TASK ITEM:
Give again the entries below exactly, beginning at the first line and ending at the line with "the smearing closes.".

INFORMATION SUPPLIED:
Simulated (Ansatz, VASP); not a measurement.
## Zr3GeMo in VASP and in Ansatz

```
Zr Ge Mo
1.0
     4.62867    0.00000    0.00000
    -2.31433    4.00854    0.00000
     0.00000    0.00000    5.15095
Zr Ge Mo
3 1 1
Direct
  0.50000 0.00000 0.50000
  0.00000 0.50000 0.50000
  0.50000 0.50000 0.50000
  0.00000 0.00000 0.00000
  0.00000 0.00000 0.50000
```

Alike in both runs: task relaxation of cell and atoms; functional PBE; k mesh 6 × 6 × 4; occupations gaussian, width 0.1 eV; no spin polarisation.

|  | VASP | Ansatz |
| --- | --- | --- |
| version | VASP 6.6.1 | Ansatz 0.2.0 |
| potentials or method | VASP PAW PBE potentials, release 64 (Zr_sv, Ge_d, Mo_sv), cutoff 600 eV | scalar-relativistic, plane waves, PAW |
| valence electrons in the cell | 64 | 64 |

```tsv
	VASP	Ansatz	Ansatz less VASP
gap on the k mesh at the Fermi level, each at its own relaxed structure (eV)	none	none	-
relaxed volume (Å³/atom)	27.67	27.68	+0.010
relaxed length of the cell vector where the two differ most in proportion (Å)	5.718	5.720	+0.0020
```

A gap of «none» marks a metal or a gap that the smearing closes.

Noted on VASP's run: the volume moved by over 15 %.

EXERCISE OUTPUT:
Simulated (Ansatz, VASP); not a measurement.
## Zr3GeMo in VASP and in Ansatz

```
Zr Ge Mo
1.0
     4.62867    0.00000    0.00000
    -2.31433    4.00854    0.00000
     0.00000    0.00000    5.15095
Zr Ge Mo
3 1 1
Direct
  0.50000 0.00000 0.50000
  0.00000 0.50000 0.50000
  0.50000 0.50000 0.50000
  0.00000 0.00000 0.00000
  0.00000 0.00000 0.50000
```

Alike in both runs: task relaxation of cell and atoms; functional PBE; k mesh 6 × 6 × 4; occupations gaussian, width 0.1 eV; no spin polarisation.

|  | VASP | Ansatz |
| --- | --- | --- |
| version | VASP 6.6.1 | Ansatz 0.2.0 |
| potentials or method | VASP PAW PBE potentials, release 64 (Zr_sv, Ge_d, Mo_sv), cutoff 600 eV | scalar-relativistic, plane waves, PAW |
| valence electrons in the cell | 64 | 64 |

```tsv
	VASP	Ansatz	Ansatz less VASP
gap on the k mesh at the Fermi level, each at its own relaxed structure (eV)	none	none	-
relaxed volume (Å³/atom)	27.67	27.68	+0.010
relaxed length of the cell vector where the two differ most in proportion (Å)	5.718	5.720	+0.0020
```

A gap of «none» marks a metal or a gap that the smearing closes.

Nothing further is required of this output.